**Exercise**
Only the lines below between the ones containing "cell | 27 | 31 |" and "-6.24 | +0.105 |", inclusive, are to be reproduced, each exactly as it stands.

[Opening Provided records section]

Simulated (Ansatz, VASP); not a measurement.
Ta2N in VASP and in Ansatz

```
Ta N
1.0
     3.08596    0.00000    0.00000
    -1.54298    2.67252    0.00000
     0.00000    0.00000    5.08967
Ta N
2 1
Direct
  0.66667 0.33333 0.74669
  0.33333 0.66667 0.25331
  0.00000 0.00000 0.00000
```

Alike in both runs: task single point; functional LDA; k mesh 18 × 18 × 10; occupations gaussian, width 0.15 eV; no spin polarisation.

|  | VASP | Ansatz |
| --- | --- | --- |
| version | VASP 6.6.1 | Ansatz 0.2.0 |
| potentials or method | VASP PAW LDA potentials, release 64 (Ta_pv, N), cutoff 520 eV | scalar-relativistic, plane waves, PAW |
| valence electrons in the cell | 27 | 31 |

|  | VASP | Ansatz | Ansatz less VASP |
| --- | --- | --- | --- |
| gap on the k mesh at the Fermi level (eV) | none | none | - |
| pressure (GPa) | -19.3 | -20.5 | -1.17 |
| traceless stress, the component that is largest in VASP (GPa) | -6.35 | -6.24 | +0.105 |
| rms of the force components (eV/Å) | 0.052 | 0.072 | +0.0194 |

[Closing Provided records section]

**Solution**
| valence electrons in the cell | 27 | 31 |

|  | VASP | Ansatz | Ansatz less VASP |
| --- | --- | --- | --- |
| gap on the k mesh at the Fermi level (eV) | none | none | - |
| pressure (GPa) | -19.3 | -20.5 | -1.17 |
| traceless stress, the component that is largest in VASP (GPa) | -6.35 | -6.24 | +0.105 |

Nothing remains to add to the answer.